> _Requirement_: Reproduce each entry below verbatim.

> _Provided information_:
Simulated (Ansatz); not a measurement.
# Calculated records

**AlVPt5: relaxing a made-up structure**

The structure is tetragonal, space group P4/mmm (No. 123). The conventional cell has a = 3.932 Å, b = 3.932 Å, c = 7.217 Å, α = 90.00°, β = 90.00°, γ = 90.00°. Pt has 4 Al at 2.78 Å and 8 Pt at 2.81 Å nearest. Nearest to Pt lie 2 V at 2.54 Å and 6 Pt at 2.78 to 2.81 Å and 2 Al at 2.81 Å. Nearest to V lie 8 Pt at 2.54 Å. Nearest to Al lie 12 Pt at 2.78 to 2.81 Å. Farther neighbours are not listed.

> _Worked solution_:
Simulated (Ansatz); not a measurement.
# Calculated records

**AlVPt5: relaxing a made-up structure**

The structure is tetragonal, space group P4/mmm (No. 123). The conventional cell has a = 3.932 Å, b = 3.932 Å, c = 7.217 Å, α = 90.00°, β = 90.00°, γ = 90.00°. Pt has 4 Al at 2.78 Å and 8 Pt at 2.81 Å nearest. Nearest to Pt lie 2 V at 2.54 Å and 6 Pt at 2.78 to 2.81 Å and 2 Al at 2.81 Å. Nearest to V lie 8 Pt at 2.54 Å. Nearest to Al lie 12 Pt at 2.78 to 2.81 Å. Farther neighbours are not listed.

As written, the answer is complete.